▶ Input data
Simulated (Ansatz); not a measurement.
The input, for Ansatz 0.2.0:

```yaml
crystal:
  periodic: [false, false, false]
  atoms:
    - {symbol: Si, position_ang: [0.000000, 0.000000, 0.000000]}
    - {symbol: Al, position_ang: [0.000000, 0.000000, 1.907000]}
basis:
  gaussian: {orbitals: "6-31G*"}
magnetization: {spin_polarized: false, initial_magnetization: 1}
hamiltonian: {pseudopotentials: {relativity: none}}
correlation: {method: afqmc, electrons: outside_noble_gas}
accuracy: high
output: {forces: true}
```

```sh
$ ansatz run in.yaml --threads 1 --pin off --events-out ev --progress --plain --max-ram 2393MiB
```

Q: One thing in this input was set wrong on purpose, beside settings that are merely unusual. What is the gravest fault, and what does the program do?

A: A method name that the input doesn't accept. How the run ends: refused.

▶ Assignment
Could you copy every record above exactly as it stands?

▶ Response
Simulated (Ansatz); not a measurement.
The input, for Ansatz 0.2.0:

```yaml
crystal:
  periodic: [false, false, false]
  atoms:
    - {symbol: Si, position_ang: [0.000000, 0.000000, 0.000000]}
    - {symbol: Al, position_ang: [0.000000, 0.000000, 1.907000]}
basis:
  gaussian: {orbitals: "6-31G*"}
magnetization: {spin_polarized: false, initial_magnetization: 1}
hamiltonian: {pseudopotentials: {relativity: none}}
correlation: {method: afqmc, electrons: outside_noble_gas}
accuracy: high
output: {forces: true}
```

```sh
$ ansatz run in.yaml --threads 1 --pin off --events-out ev --progress --plain --max-ram 2393MiB
```

Q: One thing in this input was set wrong on purpose, beside settings that are merely unusual. What is the gravest fault, and what does the program do?

A: A method name that the input doesn't accept. How the run ends: refused.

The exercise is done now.